● **DATA**
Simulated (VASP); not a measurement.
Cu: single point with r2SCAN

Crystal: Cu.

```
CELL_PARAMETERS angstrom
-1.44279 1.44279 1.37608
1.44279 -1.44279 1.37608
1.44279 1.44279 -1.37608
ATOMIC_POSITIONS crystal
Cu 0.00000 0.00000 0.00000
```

● **TASK ITEM**
Send back the whole listing above exactly, please.

● **TASK RESULT**
Simulated (VASP); not a measurement.
Cu: single point with r2SCAN

Crystal: Cu.

```
CELL_PARAMETERS angstrom
-1.44279 1.44279 1.37608
1.44279 -1.44279 1.37608
1.44279 1.44279 -1.37608
ATOMIC_POSITIONS crystal
Cu 0.00000 0.00000 0.00000
```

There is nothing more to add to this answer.